Supplied data Start Marker
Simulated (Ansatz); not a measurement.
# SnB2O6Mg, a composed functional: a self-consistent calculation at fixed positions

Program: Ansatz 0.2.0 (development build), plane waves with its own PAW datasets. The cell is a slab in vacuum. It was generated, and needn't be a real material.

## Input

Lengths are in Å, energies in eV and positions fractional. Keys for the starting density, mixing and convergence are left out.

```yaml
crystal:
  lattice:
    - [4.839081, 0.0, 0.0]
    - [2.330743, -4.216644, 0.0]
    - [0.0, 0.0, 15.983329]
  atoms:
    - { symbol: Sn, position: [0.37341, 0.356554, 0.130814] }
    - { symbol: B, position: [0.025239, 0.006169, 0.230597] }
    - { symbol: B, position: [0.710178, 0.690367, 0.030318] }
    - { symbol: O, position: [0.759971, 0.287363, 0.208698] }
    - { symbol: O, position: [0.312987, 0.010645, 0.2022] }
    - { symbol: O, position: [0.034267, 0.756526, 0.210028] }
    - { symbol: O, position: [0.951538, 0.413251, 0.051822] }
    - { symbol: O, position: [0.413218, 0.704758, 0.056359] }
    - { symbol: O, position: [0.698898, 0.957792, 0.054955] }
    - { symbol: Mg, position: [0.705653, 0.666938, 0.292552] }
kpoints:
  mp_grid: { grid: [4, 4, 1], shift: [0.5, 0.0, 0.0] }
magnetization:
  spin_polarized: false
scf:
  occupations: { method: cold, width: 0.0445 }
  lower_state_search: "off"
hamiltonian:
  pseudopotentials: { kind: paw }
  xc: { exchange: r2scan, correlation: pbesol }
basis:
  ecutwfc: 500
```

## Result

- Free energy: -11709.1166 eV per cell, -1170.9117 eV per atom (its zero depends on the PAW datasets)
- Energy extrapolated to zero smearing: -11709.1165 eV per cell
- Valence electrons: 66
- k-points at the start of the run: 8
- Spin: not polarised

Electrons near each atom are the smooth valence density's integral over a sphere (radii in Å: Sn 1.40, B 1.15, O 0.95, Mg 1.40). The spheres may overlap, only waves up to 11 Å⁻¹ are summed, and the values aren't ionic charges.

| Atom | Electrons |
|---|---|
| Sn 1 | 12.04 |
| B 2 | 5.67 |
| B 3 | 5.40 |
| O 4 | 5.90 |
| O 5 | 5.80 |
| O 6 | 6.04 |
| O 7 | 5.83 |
Supplied data End Marker

## Brief
Using the entries above, give back exactly the line containing "O 5 | 5.80 |", the line containing "O 6 | 6.04 |", and every line between them, and nothing else.

## Answer section
| O 5 | 5.80 |
| O 6 | 6.04 |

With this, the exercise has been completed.